### Work task
Keep only the lines from the top of the listing through the one with "does it respond?", and reproduce them unaltered.

»»

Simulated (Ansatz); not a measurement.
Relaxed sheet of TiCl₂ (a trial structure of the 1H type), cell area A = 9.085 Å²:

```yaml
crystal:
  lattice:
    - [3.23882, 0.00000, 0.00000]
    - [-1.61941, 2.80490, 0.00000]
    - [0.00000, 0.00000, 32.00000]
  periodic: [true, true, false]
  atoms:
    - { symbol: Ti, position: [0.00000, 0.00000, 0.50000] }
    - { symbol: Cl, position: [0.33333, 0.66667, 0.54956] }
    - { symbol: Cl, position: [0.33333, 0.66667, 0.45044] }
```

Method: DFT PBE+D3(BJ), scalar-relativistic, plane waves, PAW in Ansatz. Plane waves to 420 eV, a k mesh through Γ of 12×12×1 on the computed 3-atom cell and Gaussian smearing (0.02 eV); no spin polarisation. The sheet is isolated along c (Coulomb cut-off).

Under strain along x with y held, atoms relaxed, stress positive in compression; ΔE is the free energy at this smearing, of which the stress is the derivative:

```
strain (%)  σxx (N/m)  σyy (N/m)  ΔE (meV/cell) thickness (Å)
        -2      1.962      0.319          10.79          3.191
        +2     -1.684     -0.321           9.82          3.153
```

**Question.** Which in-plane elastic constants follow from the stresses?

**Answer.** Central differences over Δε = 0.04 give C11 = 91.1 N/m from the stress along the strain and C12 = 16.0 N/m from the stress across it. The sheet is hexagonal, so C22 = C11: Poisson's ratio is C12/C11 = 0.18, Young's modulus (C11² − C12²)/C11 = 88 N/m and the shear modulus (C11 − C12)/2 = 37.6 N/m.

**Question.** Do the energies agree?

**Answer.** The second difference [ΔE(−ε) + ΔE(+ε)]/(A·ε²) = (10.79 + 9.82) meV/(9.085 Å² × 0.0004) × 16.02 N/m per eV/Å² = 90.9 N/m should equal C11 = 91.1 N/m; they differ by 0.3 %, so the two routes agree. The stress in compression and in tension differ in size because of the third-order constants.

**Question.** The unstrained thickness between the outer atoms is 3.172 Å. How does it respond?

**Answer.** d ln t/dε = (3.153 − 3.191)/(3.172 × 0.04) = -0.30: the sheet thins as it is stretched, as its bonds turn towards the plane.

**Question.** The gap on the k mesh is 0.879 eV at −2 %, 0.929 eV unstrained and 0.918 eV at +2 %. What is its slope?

««

### Task output
Simulated (Ansatz); not a measurement.
Relaxed sheet of TiCl₂ (a trial structure of the 1H type), cell area A = 9.085 Å²:

```yaml
crystal:
  lattice:
    - [3.23882, 0.00000, 0.00000]
    - [-1.61941, 2.80490, 0.00000]
    - [0.00000, 0.00000, 32.00000]
  periodic: [true, true, false]
  atoms:
    - { symbol: Ti, position: [0.00000, 0.00000, 0.50000] }
    - { symbol: Cl, position: [0.33333, 0.66667, 0.54956] }
    - { symbol: Cl, position: [0.33333, 0.66667, 0.45044] }
```

Method: DFT PBE+D3(BJ), scalar-relativistic, plane waves, PAW in Ansatz. Plane waves to 420 eV, a k mesh through Γ of 12×12×1 on the computed 3-atom cell and Gaussian smearing (0.02 eV); no spin polarisation. The sheet is isolated along c (Coulomb cut-off).

Under strain along x with y held, atoms relaxed, stress positive in compression; ΔE is the free energy at this smearing, of which the stress is the derivative:

```
strain (%)  σxx (N/m)  σyy (N/m)  ΔE (meV/cell) thickness (Å)
        -2      1.962      0.319          10.79          3.191
        +2     -1.684     -0.321           9.82          3.153
```

**Question.** Which in-plane elastic constants follow from the stresses?

**Answer.** Central differences over Δε = 0.04 give C11 = 91.1 N/m from the stress along the strain and C12 = 16.0 N/m from the stress across it. The sheet is hexagonal, so C22 = C11: Poisson's ratio is C12/C11 = 0.18, Young's modulus (C11² − C12²)/C11 = 88 N/m and the shear modulus (C11 − C12)/2 = 37.6 N/m.

**Question.** Do the energies agree?

**Answer.** The second difference [ΔE(−ε) + ΔE(+ε)]/(A·ε²) = (10.79 + 9.82) meV/(9.085 Å² × 0.0004) × 16.02 N/m per eV/Å² = 90.9 N/m should equal C11 = 91.1 N/m; they differ by 0.3 %, so the two routes agree. The stress in compression and in tension differ in size because of the third-order constants.

**Question.** The unstrained thickness between the outer atoms is 3.172 Å. How does it respond?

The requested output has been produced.